EXERCISE
The answer consists solely of the listing's lines from the first through the line containing "As -0.20 e.", each reproduced exactly.

EXCERPTED DATA
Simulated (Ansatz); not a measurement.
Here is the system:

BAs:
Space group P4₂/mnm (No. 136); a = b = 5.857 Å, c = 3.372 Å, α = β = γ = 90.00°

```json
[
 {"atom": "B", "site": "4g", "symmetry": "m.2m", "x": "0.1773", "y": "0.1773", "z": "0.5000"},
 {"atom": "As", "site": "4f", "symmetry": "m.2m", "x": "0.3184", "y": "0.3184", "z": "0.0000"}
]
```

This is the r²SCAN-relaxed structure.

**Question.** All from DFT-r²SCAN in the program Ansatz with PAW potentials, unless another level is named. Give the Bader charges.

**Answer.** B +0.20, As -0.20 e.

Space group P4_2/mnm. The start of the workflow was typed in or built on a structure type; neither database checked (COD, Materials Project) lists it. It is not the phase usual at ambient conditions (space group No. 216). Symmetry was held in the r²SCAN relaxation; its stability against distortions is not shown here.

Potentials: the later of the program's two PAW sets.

TASK ANSWER
Simulated (Ansatz); not a measurement.
Here is the system:

BAs:
Space group P4₂/mnm (No. 136); a = b = 5.857 Å, c = 3.372 Å, α = β = γ = 90.00°

```json
[
 {"atom": "B", "site": "4g", "symmetry": "m.2m", "x": "0.1773", "y": "0.1773", "z": "0.5000"},
 {"atom": "As", "site": "4f", "symmetry": "m.2m", "x": "0.3184", "y": "0.3184", "z": "0.0000"}
]
```

This is the r²SCAN-relaxed structure.

**Question.** All from DFT-r²SCAN in the program Ansatz with PAW potentials, unless another level is named. Give the Bader charges.

**Answer.** B +0.20, As -0.20 e.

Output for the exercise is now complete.